DATASET EXTRACT —
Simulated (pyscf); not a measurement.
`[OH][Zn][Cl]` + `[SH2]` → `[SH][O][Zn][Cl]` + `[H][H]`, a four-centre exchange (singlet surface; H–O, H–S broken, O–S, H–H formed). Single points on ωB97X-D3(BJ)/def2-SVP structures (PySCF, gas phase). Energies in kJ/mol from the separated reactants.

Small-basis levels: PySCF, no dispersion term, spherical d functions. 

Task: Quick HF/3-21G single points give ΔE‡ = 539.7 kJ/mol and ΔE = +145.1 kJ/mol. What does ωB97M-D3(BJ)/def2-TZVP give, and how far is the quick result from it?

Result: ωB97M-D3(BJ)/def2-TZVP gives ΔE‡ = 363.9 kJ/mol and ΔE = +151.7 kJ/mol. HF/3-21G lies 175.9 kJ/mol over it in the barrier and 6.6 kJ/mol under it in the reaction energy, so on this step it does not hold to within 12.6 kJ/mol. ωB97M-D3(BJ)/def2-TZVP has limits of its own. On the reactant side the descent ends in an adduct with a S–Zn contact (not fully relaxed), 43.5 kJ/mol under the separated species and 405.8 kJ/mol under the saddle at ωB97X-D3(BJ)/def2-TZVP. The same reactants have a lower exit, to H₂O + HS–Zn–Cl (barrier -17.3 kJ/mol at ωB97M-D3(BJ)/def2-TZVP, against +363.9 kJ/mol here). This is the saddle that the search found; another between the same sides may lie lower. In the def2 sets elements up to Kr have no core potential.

BRIEF — Every line above must be reproduced exactly as it stands.

TASK RESULT —
Simulated (pyscf); not a measurement.
`[OH][Zn][Cl]` + `[SH2]` → `[SH][O][Zn][Cl]` + `[H][H]`, a four-centre exchange (singlet surface; H–O, H–S broken, O–S, H–H formed). Single points on ωB97X-D3(BJ)/def2-SVP structures (PySCF, gas phase). Energies in kJ/mol from the separated reactants.

Small-basis levels: PySCF, no dispersion term, spherical d functions. 

Task: Quick HF/3-21G single points give ΔE‡ = 539.7 kJ/mol and ΔE = +145.1 kJ/mol. What does ωB97M-D3(BJ)/def2-TZVP give, and how far is the quick result from it?

Result: ωB97M-D3(BJ)/def2-TZVP gives ΔE‡ = 363.9 kJ/mol and ΔE = +151.7 kJ/mol. HF/3-21G lies 175.9 kJ/mol over it in the barrier and 6.6 kJ/mol under it in the reaction energy, so on this step it does not hold to within 12.6 kJ/mol. ωB97M-D3(BJ)/def2-TZVP has limits of its own. On the reactant side the descent ends in an adduct with a S–Zn contact (not fully relaxed), 43.5 kJ/mol under the separated species and 405.8 kJ/mol under the saddle at ωB97X-D3(BJ)/def2-TZVP. The same reactants have a lower exit, to H₂O + HS–Zn–Cl (barrier -17.3 kJ/mol at ωB97M-D3(BJ)/def2-TZVP, against +363.9 kJ/mol here). This is the saddle that the search found; another between the same sides may lie lower. In the def2 sets elements up to Kr have no core potential.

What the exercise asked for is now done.